# WORK ORDER:
Each line of the material should be retyped without alteration.

================

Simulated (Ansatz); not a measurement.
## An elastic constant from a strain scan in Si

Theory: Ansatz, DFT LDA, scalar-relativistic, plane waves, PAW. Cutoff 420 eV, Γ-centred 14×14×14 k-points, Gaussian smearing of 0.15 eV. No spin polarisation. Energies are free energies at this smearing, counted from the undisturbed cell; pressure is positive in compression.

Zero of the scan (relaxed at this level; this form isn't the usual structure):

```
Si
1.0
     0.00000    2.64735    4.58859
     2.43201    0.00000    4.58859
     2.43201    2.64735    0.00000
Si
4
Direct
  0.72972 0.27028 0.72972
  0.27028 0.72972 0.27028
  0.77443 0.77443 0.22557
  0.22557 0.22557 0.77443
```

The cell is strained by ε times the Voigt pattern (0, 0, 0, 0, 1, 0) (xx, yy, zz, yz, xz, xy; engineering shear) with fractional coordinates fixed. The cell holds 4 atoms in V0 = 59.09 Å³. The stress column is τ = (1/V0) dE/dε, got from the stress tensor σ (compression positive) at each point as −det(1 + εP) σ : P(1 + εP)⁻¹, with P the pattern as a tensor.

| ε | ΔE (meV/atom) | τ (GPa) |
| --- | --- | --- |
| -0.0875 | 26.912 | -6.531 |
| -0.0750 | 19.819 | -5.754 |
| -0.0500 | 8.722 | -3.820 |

================

# WORKED SOLUTION:
Simulated (Ansatz); not a measurement.
## An elastic constant from a strain scan in Si

Theory: Ansatz, DFT LDA, scalar-relativistic, plane waves, PAW. Cutoff 420 eV, Γ-centred 14×14×14 k-points, Gaussian smearing of 0.15 eV. No spin polarisation. Energies are free energies at this smearing, counted from the undisturbed cell; pressure is positive in compression.

Zero of the scan (relaxed at this level; this form isn't the usual structure):

```
Si
1.0
     0.00000    2.64735    4.58859
     2.43201    0.00000    4.58859
     2.43201    2.64735    0.00000
Si
4
Direct
  0.72972 0.27028 0.72972
  0.27028 0.72972 0.27028
  0.77443 0.77443 0.22557
  0.22557 0.22557 0.77443
```

The cell is strained by ε times the Voigt pattern (0, 0, 0, 0, 1, 0) (xx, yy, zz, yz, xz, xy; engineering shear) with fractional coordinates fixed. The cell holds 4 atoms in V0 = 59.09 Å³. The stress column is τ = (1/V0) dE/dε, got from the stress tensor σ (compression positive) at each point as −det(1 + εP) σ : P(1 + εP)⁻¹, with P the pattern as a tensor.

| ε | ΔE (meV/atom) | τ (GPa) |
| --- | --- | --- |
| -0.0875 | 26.912 | -6.531 |
| -0.0750 | 19.819 | -5.754 |
| -0.0500 | 8.722 | -3.820 |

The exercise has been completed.